WORK ITEM: The response must consist of the lines below from the one with "Level of theory: DFT" through the one with "For at least", exactly as they appear and with both ends kept.

EXTRACTED RECORDS:
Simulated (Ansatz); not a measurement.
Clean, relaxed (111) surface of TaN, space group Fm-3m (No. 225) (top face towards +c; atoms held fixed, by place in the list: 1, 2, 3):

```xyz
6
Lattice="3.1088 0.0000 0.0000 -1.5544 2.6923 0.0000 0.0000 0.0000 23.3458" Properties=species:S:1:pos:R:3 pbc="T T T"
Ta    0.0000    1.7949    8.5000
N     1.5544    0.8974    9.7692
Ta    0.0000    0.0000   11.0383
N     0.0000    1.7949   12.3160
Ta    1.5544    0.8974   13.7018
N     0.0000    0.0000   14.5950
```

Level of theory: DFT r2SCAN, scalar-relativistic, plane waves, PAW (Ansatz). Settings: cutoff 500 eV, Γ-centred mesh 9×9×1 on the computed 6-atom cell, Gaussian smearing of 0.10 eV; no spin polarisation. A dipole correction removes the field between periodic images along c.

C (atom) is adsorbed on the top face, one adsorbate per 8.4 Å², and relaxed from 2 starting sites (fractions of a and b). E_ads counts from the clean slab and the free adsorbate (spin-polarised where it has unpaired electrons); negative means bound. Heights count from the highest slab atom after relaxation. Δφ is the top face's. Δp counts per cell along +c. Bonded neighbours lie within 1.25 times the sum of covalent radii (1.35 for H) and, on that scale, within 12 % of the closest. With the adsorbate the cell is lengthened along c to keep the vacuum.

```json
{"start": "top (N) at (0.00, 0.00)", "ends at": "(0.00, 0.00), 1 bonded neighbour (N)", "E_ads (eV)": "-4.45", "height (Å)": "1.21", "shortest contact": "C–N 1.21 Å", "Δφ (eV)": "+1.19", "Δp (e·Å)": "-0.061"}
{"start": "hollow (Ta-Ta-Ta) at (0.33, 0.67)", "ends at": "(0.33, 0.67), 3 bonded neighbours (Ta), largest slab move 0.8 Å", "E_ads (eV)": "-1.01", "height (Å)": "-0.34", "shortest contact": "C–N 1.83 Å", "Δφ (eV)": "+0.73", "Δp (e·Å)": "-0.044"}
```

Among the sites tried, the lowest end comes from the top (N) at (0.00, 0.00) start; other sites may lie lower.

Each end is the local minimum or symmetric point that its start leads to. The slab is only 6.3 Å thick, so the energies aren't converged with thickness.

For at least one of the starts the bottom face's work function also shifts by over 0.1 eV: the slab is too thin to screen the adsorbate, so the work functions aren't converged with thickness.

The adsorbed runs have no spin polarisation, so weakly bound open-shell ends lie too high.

TASK OUTPUT:
Level of theory: DFT r2SCAN, scalar-relativistic, plane waves, PAW (Ansatz). Settings: cutoff 500 eV, Γ-centred mesh 9×9×1 on the computed 6-atom cell, Gaussian smearing of 0.10 eV; no spin polarisation. A dipole correction removes the field between periodic images along c.

C (atom) is adsorbed on the top face, one adsorbate per 8.4 Å², and relaxed from 2 starting sites (fractions of a and b). E_ads counts from the clean slab and the free adsorbate (spin-polarised where it has unpaired electrons); negative means bound. Heights count from the highest slab atom after relaxation. Δφ is the top face's. Δp counts per cell along +c. Bonded neighbours lie within 1.25 times the sum of covalent radii (1.35 for H) and, on that scale, within 12 % of the closest. With the adsorbate the cell is lengthened along c to keep the vacuum.

```json
{"start": "top (N) at (0.00, 0.00)", "ends at": "(0.00, 0.00), 1 bonded neighbour (N)", "E_ads (eV)": "-4.45", "height (Å)": "1.21", "shortest contact": "C–N 1.21 Å", "Δφ (eV)": "+1.19", "Δp (e·Å)": "-0.061"}
{"start": "hollow (Ta-Ta-Ta) at (0.33, 0.67)", "ends at": "(0.33, 0.67), 3 bonded neighbours (Ta), largest slab move 0.8 Å", "E_ads (eV)": "-1.01", "height (Å)": "-0.34", "shortest contact": "C–N 1.83 Å", "Δφ (eV)": "+0.73", "Δp (e·Å)": "-0.044"}
```

Among the sites tried, the lowest end comes from the top (N) at (0.00, 0.00) start; other sites may lie lower.

Each end is the local minimum or symmetric point that its start leads to. The slab is only 6.3 Å thick, so the energies aren't converged with thickness.

For at least one of the starts the bottom face's work function also shifts by over 0.1 eV: the slab is too thin to screen the adsorbate, so the work functions aren't converged with thickness.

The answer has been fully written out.